[DATA FOR REVIEW]
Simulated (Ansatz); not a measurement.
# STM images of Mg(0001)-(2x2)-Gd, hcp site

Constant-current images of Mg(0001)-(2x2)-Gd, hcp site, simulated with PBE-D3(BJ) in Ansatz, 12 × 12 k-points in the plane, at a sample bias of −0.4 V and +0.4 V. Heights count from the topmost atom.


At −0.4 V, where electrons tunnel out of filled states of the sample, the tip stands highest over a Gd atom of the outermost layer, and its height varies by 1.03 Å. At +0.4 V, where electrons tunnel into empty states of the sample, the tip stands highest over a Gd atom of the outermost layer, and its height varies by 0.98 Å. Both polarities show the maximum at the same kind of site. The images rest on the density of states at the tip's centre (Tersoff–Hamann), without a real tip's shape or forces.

[WORK INSTRUCTION] Word for word, write out every record.

[ANSWER BOX]
Simulated (Ansatz); not a measurement.
# STM images of Mg(0001)-(2x2)-Gd, hcp site

Constant-current images of Mg(0001)-(2x2)-Gd, hcp site, simulated with PBE-D3(BJ) in Ansatz, 12 × 12 k-points in the plane, at a sample bias of −0.4 V and +0.4 V. Heights count from the topmost atom.


At −0.4 V, where electrons tunnel out of filled states of the sample, the tip stands highest over a Gd atom of the outermost layer, and its height varies by 1.03 Å. At +0.4 V, where electrons tunnel into empty states of the sample, the tip stands highest over a Gd atom of the outermost layer, and its height varies by 0.98 Å. Both polarities show the maximum at the same kind of site. The images rest on the density of states at the tip's centre (Tersoff–Hamann), without a real tip's shape or forces.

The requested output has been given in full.